BEGIN Data for analysis
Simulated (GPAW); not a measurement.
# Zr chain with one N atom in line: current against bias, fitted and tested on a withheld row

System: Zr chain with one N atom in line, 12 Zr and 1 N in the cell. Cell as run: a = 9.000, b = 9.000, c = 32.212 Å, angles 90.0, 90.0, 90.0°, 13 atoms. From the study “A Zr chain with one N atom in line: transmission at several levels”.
END Data for analysis

◆ **Brief**
Write every entry out again exactly.

◆ **Exercise output**
Simulated (GPAW); not a measurement.
# Zr chain with one N atom in line: current against bias, fitted and tested on a withheld row

System: Zr chain with one N atom in line, 12 Zr and 1 N in the cell. Cell as run: a = 9.000, b = 9.000, c = 32.212 Å, angles 90.0, 90.0, 90.0°, 13 atoms. From the study “A Zr chain with one N atom in line: transmission at several levels”.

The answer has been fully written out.